_ _ _ _ _

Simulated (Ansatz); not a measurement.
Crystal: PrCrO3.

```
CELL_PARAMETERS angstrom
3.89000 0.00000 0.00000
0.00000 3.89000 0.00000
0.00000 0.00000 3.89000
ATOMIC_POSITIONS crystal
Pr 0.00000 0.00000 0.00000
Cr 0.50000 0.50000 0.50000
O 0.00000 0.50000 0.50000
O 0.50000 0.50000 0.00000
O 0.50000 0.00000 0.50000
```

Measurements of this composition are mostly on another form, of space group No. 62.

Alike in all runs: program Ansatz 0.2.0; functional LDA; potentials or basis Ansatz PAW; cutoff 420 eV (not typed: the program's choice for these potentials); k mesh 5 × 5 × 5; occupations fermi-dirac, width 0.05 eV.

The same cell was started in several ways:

_ _ _ _ _

Work task
Your task is to transcribe all of the entries word for word.

Task result
Simulated (Ansatz); not a measurement.
Crystal: PrCrO3.

```
CELL_PARAMETERS angstrom
3.89000 0.00000 0.00000
0.00000 3.89000 0.00000
0.00000 0.00000 3.89000
ATOMIC_POSITIONS crystal
Pr 0.00000 0.00000 0.00000
Cr 0.50000 0.50000 0.50000
O 0.00000 0.50000 0.50000
O 0.50000 0.50000 0.00000
O 0.50000 0.00000 0.50000
```

Measurements of this composition are mostly on another form, of space group No. 62.

Alike in all runs: program Ansatz 0.2.0; functional LDA; potentials or basis Ansatz PAW; cutoff 420 eV (not typed: the program's choice for these potentials); k mesh 5 × 5 × 5; occupations fermi-dirac, width 0.05 eV.

The same cell was started in several ways:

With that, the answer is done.